STUDY MATERIAL:
────────────────────
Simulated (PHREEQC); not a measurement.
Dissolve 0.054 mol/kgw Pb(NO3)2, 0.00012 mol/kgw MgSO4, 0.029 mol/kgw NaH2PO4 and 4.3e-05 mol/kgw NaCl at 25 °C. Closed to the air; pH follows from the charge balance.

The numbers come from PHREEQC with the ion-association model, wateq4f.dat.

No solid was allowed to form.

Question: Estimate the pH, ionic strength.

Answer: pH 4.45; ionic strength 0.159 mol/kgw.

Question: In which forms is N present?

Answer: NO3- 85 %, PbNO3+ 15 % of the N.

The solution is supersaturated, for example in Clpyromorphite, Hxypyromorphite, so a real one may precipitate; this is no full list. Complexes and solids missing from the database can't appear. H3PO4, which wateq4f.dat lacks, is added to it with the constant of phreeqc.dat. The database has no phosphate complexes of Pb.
────────────────────

WORK ORDER: Start at the first line of the entries and stop at the line with "Question: In which forms is N present?". Retype each of those lines exactly, both ends included.

ANSWER BOX:
Simulated (PHREEQC); not a measurement.
Dissolve 0.054 mol/kgw Pb(NO3)2, 0.00012 mol/kgw MgSO4, 0.029 mol/kgw NaH2PO4 and 4.3e-05 mol/kgw NaCl at 25 °C. Closed to the air; pH follows from the charge balance.

The numbers come from PHREEQC with the ion-association model, wateq4f.dat.

No solid was allowed to form.

Question: Estimate the pH, ionic strength.

Answer: pH 4.45; ionic strength 0.159 mol/kgw.

Question: In which forms is N present?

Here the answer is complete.